* [Activity] Every line below should be copied out exactly.

* [Data records]
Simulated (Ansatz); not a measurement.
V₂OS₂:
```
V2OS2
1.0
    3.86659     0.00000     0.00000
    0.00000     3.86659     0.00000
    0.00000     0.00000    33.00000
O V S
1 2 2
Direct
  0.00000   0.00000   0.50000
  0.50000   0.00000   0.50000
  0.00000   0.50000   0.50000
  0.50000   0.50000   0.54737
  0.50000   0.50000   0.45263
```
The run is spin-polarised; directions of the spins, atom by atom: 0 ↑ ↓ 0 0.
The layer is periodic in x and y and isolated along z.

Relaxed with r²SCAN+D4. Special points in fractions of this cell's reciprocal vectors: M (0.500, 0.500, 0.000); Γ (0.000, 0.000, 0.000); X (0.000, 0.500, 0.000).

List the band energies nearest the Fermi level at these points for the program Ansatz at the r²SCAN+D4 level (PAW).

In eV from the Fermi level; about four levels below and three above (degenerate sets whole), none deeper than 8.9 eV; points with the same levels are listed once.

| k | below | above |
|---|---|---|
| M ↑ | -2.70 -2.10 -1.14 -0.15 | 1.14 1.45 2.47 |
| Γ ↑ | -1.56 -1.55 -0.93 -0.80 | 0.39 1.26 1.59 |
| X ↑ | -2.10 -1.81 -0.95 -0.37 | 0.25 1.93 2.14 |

* [Task result]
Simulated (Ansatz); not a measurement.
V₂OS₂:
```
V2OS2
1.0
    3.86659     0.00000     0.00000
    0.00000     3.86659     0.00000
    0.00000     0.00000    33.00000
O V S
1 2 2
Direct
  0.00000   0.00000   0.50000
  0.50000   0.00000   0.50000
  0.00000   0.50000   0.50000
  0.50000   0.50000   0.54737
  0.50000   0.50000   0.45263
```
The run is spin-polarised; directions of the spins, atom by atom: 0 ↑ ↓ 0 0.
The layer is periodic in x and y and isolated along z.

Relaxed with r²SCAN+D4. Special points in fractions of this cell's reciprocal vectors: M (0.500, 0.500, 0.000); Γ (0.000, 0.000, 0.000); X (0.000, 0.500, 0.000).

List the band energies nearest the Fermi level at these points for the program Ansatz at the r²SCAN+D4 level (PAW).

In eV from the Fermi level; about four levels below and three above (degenerate sets whole), none deeper than 8.9 eV; points with the same levels are listed once.

| k | below | above |
|---|---|---|
| M ↑ | -2.70 -2.10 -1.14 -0.15 | 1.14 1.45 2.47 |
| Γ ↑ | -1.56 -1.55 -0.93 -0.80 | 0.39 1.26 1.59 |
| X ↑ | -2.10 -1.81 -0.95 -0.37 | 0.25 1.93 2.14 |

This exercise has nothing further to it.